- _ACTION ITEM_
Give the records again in full, exactly as they are.

- _PROVIDED RECORDS_
┌────────
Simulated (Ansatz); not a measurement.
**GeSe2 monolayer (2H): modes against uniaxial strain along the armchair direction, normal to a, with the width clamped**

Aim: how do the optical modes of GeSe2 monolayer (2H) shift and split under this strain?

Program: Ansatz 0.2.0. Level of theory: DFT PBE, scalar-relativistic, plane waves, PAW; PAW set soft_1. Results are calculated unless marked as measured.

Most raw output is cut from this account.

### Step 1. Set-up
└────────

- _REPLY_
Simulated (Ansatz); not a measurement.
**GeSe2 monolayer (2H): modes against uniaxial strain along the armchair direction, normal to a, with the width clamped**

Aim: how do the optical modes of GeSe2 monolayer (2H) shift and split under this strain?

Program: Ansatz 0.2.0. Level of theory: DFT PBE, scalar-relativistic, plane waves, PAW; PAW set soft_1. Results are calculated unless marked as measured.

Most raw output is cut from this account.

### Step 1. Set-up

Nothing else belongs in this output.